Segment Start: Data excerpts

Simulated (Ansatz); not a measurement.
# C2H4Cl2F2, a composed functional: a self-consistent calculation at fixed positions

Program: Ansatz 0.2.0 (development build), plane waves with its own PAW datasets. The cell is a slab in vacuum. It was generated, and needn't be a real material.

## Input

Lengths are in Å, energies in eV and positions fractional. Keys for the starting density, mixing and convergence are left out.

Segment End: Data excerpts

__Work item__
Going line by line, set down the data above exactly as given.

__Result__
Simulated (Ansatz); not a measurement.
# C2H4Cl2F2, a composed functional: a self-consistent calculation at fixed positions

Program: Ansatz 0.2.0 (development build), plane waves with its own PAW datasets. The cell is a slab in vacuum. It was generated, and needn't be a real material.

## Input

Lengths are in Å, energies in eV and positions fractional. Keys for the starting density, mixing and convergence are left out.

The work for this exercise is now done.